- [SUPPLIED MATERIAL]
- - -

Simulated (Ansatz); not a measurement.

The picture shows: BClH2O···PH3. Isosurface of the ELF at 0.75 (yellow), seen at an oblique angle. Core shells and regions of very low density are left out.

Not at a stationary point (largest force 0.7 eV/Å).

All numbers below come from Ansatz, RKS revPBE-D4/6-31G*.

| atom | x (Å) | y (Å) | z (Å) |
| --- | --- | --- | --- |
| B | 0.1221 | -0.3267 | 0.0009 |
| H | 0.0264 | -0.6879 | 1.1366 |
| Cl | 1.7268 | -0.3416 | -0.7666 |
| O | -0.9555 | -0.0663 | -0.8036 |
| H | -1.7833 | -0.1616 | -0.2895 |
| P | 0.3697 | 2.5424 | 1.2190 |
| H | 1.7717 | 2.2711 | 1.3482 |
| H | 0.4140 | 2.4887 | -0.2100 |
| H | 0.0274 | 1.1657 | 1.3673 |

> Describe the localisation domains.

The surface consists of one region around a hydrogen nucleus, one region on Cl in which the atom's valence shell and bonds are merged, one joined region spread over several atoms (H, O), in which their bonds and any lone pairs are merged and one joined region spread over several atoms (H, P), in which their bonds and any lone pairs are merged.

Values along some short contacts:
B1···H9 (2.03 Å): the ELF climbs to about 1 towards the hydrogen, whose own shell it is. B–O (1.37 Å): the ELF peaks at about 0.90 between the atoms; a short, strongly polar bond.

- - -

- [BRIEF]
All lines above from the one holding "-0.0663 | -0.8036 |" to the one holding "Values along some", inclusive, are to be copied exactly; no other line is wanted.

- [EXERCISE OUTPUT]
| O | -0.9555 | -0.0663 | -0.8036 |
| H | -1.7833 | -0.1616 | -0.2895 |
| P | 0.3697 | 2.5424 | 1.2190 |
| H | 1.7717 | 2.2711 | 1.3482 |
| H | 0.4140 | 2.4887 | -0.2100 |
| H | 0.0274 | 1.1657 | 1.3673 |

> Describe the localisation domains.

The surface consists of one region around a hydrogen nucleus, one region on Cl in which the atom's valence shell and bonds are merged, one joined region spread over several atoms (H, O), in which their bonds and any lone pairs are merged and one joined region spread over several atoms (H, P), in which their bonds and any lone pairs are merged.

Values along some short contacts:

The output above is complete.